:::::
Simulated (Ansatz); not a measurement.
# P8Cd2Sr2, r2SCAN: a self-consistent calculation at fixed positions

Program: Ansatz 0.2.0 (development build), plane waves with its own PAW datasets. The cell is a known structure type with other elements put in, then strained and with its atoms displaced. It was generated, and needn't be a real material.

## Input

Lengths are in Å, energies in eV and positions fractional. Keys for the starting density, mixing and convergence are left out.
:::::

• Work order
Go back to the start of the listing above. Reproduce each line exactly, ending with the line that contains "# P8Cd2Sr2, r2SCAN: a".

• Exercise response
Simulated (Ansatz); not a measurement.
# P8Cd2Sr2, r2SCAN: a self-consistent calculation at fixed positions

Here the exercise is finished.